[Extracted data]
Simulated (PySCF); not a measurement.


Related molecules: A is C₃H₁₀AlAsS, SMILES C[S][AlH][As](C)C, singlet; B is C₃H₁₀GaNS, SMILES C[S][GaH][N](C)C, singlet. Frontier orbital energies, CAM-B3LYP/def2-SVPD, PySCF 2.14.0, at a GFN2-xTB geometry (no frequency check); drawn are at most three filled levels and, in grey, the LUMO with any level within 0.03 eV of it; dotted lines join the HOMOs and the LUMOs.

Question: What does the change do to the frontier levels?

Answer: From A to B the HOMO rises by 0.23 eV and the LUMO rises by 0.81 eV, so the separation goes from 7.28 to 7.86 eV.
[/Extracted data]

_Required action_: Go through the records and copy all of them exactly.

_Task output_:
Simulated (PySCF); not a measurement.


Related molecules: A is C₃H₁₀AlAsS, SMILES C[S][AlH][As](C)C, singlet; B is C₃H₁₀GaNS, SMILES C[S][GaH][N](C)C, singlet. Frontier orbital energies, CAM-B3LYP/def2-SVPD, PySCF 2.14.0, at a GFN2-xTB geometry (no frequency check); drawn are at most three filled levels and, in grey, the LUMO with any level within 0.03 eV of it; dotted lines join the HOMOs and the LUMOs.

Question: What does the change do to the frontier levels?

Answer: From A to B the HOMO rises by 0.23 eV and the LUMO rises by 0.81 eV, so the separation goes from 7.28 to 7.86 eV.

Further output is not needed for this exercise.